* [Work request]:
Return precisely the opening lines of the listing below, ending with the line that contains "MgO, Fm-3m (no.".

* [Data to examine]:
****************************************

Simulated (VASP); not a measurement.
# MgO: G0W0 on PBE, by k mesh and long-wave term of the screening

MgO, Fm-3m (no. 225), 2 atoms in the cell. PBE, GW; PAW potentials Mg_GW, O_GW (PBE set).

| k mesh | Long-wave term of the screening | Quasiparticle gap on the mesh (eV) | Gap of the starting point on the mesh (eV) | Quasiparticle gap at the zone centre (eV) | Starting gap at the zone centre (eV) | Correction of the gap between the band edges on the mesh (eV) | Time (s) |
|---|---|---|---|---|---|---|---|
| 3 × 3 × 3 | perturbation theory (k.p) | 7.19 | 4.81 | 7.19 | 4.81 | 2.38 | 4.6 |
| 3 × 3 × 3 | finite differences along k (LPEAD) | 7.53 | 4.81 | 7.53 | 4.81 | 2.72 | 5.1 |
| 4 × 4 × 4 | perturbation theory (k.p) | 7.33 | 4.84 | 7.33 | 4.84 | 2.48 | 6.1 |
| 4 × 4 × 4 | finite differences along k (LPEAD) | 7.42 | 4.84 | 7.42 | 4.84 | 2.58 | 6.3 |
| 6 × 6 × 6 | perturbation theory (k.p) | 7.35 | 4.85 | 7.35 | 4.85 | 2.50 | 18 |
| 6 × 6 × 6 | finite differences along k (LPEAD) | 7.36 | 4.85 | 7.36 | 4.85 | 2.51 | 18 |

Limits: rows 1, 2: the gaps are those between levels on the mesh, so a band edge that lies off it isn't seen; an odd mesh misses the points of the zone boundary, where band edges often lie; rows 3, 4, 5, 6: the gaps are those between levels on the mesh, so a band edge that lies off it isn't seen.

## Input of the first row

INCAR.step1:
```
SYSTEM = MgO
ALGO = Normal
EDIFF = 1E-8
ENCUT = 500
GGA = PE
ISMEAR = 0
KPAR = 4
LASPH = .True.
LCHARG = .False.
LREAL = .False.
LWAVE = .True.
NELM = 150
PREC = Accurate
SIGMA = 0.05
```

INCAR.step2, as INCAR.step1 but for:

****************************************

* [Exercise answer]:
Simulated (VASP); not a measurement.
# MgO: G0W0 on PBE, by k mesh and long-wave term of the screening

MgO, Fm-3m (no. 225), 2 atoms in the cell. PBE, GW; PAW potentials Mg_GW, O_GW (PBE set).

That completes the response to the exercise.